*** Opening Dataset records ***
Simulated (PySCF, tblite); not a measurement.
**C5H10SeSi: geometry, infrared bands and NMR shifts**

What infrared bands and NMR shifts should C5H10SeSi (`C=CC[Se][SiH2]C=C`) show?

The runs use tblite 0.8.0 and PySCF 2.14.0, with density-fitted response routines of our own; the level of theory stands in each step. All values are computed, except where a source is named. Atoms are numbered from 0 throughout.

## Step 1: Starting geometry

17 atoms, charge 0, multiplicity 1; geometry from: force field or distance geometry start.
*** Closing Dataset records ***

Print out the whole of the material exactly, line for line.

Simulated (PySCF, tblite); not a measurement.
**C5H10SeSi: geometry, infrared bands and NMR shifts**

What infrared bands and NMR shifts should C5H10SeSi (`C=CC[Se][SiH2]C=C`) show?

The runs use tblite 0.8.0 and PySCF 2.14.0, with density-fitted response routines of our own; the level of theory stands in each step. All values are computed, except where a source is named. Atoms are numbered from 0 throughout.

## Step 1: Starting geometry

17 atoms, charge 0, multiplicity 1; geometry from: force field or distance geometry start.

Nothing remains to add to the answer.